Repeat all of the records verbatim.

====

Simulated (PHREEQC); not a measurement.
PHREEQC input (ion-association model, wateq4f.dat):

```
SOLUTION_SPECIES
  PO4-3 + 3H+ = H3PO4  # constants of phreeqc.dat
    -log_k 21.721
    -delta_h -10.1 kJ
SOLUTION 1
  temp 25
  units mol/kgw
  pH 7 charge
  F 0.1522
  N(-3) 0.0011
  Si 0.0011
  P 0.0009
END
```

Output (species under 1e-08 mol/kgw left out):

====

● Exercise response
Simulated (PHREEQC); not a measurement.
PHREEQC input (ion-association model, wateq4f.dat):

```
SOLUTION_SPECIES
  PO4-3 + 3H+ = H3PO4  # constants of phreeqc.dat
    -log_k 21.721
    -delta_h -10.1 kJ
SOLUTION 1
  temp 25
  units mol/kgw
  pH 7 charge
  F 0.1522
  N(-3) 0.0011
  Si 0.0011
  P 0.0009
END
```

Output (species under 1e-08 mol/kgw left out):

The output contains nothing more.